### Extracted information
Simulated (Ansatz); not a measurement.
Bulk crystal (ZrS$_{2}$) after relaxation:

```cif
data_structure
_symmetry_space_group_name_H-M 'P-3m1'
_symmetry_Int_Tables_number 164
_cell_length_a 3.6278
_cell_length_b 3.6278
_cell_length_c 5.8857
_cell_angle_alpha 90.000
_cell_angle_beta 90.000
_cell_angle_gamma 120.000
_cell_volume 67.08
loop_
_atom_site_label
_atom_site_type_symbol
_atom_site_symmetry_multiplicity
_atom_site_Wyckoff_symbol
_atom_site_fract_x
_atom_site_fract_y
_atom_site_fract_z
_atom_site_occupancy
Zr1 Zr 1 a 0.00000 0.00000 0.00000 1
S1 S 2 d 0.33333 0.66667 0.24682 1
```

### Task item
Reproduce the entire listing word for word.

### Answer space
Simulated (Ansatz); not a measurement.
Bulk crystal (ZrS$_{2}$) after relaxation:

```cif
data_structure
_symmetry_space_group_name_H-M 'P-3m1'
_symmetry_Int_Tables_number 164
_cell_length_a 3.6278
_cell_length_b 3.6278
_cell_length_c 5.8857
_cell_angle_alpha 90.000
_cell_angle_beta 90.000
_cell_angle_gamma 120.000
_cell_volume 67.08
loop_
_atom_site_label
_atom_site_type_symbol
_atom_site_symmetry_multiplicity
_atom_site_Wyckoff_symbol
_atom_site_fract_x
_atom_site_fract_y
_atom_site_fract_z
_atom_site_occupancy
Zr1 Zr 1 a 0.00000 0.00000 0.00000 1
S1 S 2 d 0.33333 0.66667 0.24682 1
```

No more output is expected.